▸ Records supplied:
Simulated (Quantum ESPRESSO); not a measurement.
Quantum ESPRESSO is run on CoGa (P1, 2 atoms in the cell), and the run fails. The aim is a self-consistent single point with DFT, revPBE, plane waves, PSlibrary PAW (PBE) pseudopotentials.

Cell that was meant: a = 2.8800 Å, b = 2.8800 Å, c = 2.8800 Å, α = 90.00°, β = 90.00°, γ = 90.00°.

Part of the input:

▸ Brief: Copy out the entire listing word for word. Keep every line as it is.

▸ Exercise solution:
Simulated (Quantum ESPRESSO); not a measurement.
Quantum ESPRESSO is run on CoGa (P1, 2 atoms in the cell), and the run fails. The aim is a self-consistent single point with DFT, revPBE, plane waves, PSlibrary PAW (PBE) pseudopotentials.

Cell that was meant: a = 2.8800 Å, b = 2.8800 Å, c = 2.8800 Å, α = 90.00°, β = 90.00°, γ = 90.00°.

Part of the input:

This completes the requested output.